▶ [Dataset content]
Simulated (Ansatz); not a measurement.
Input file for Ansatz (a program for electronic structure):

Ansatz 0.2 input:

▶ [Work order]
Transcribe every record exactly, keeping each line as it is.

▶ [Answer box]
Simulated (Ansatz); not a measurement.
Input file for Ansatz (a program for electronic structure):

Ansatz 0.2 input:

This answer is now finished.